## RECORDS PROVIDED:
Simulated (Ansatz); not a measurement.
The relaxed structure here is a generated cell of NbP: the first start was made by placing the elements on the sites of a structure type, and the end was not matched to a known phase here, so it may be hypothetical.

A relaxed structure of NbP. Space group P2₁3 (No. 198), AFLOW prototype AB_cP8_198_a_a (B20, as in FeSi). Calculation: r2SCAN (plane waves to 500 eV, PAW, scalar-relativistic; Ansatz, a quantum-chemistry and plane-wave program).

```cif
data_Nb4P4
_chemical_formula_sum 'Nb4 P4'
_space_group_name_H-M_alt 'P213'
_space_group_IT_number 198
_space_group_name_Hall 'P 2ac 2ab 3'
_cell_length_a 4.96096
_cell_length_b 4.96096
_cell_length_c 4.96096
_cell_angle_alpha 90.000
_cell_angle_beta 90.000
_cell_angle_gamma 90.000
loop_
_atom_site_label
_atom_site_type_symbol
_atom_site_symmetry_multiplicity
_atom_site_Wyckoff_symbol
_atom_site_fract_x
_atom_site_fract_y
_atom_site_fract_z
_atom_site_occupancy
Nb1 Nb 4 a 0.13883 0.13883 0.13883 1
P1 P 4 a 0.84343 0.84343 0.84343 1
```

## WORK REQUEST:
Every line above must appear again in your reply, exactly as written.

## EXERCISE OUTPUT:
Simulated (Ansatz); not a measurement.
The relaxed structure here is a generated cell of NbP: the first start was made by placing the elements on the sites of a structure type, and the end was not matched to a known phase here, so it may be hypothetical.

A relaxed structure of NbP. Space group P2₁3 (No. 198), AFLOW prototype AB_cP8_198_a_a (B20, as in FeSi). Calculation: r2SCAN (plane waves to 500 eV, PAW, scalar-relativistic; Ansatz, a quantum-chemistry and plane-wave program).

```cif
data_Nb4P4
_chemical_formula_sum 'Nb4 P4'
_space_group_name_H-M_alt 'P213'
_space_group_IT_number 198
_space_group_name_Hall 'P 2ac 2ab 3'
_cell_length_a 4.96096
_cell_length_b 4.96096
_cell_length_c 4.96096
_cell_angle_alpha 90.000
_cell_angle_beta 90.000
_cell_angle_gamma 90.000
loop_
_atom_site_label
_atom_site_type_symbol
_atom_site_symmetry_multiplicity
_atom_site_Wyckoff_symbol
_atom_site_fract_x
_atom_site_fract_y
_atom_site_fract_z
_atom_site_occupancy
Nb1 Nb 4 a 0.13883 0.13883 0.13883 1
P1 P 4 a 0.84343 0.84343 0.84343 1
```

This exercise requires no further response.